#### [Source data]
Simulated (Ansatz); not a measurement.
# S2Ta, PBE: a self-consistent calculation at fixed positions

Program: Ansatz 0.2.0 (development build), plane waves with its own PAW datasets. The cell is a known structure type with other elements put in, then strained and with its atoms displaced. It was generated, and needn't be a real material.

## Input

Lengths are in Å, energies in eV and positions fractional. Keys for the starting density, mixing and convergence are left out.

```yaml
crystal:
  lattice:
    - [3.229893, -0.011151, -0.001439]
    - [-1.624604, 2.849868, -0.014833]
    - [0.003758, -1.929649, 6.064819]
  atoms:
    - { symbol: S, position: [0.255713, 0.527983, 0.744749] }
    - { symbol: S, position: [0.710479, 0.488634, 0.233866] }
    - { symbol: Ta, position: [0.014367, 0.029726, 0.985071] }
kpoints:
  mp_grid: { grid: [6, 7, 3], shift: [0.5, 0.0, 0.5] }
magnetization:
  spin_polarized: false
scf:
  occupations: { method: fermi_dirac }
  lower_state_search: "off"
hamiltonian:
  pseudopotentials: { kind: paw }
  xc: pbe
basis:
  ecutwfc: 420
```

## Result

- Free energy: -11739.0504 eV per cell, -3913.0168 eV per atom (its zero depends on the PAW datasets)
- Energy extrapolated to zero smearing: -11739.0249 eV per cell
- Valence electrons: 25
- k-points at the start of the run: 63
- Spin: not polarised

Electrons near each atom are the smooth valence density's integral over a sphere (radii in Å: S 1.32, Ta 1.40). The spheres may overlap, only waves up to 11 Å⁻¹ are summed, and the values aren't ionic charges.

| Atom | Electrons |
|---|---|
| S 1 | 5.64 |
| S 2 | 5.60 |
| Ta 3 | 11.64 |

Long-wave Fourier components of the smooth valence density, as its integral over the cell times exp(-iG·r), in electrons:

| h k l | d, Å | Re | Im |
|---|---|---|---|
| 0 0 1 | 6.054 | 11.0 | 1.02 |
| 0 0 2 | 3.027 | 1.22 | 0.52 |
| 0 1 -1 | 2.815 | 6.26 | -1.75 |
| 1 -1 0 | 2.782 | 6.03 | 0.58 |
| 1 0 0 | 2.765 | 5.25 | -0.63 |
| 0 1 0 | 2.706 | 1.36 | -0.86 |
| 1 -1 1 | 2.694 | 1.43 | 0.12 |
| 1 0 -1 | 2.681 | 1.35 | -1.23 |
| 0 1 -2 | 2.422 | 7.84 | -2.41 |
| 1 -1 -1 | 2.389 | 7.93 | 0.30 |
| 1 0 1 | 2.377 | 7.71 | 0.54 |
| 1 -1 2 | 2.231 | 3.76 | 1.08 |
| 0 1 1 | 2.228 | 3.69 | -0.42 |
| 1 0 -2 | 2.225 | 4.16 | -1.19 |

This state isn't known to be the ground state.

#### [Work item]
Begin at the top of the records above and quote each line exactly, ending with the line that contains "# S2Ta, PBE: a".

#### [Task output]
Simulated (Ansatz); not a measurement.
# S2Ta, PBE: a self-consistent calculation at fixed positions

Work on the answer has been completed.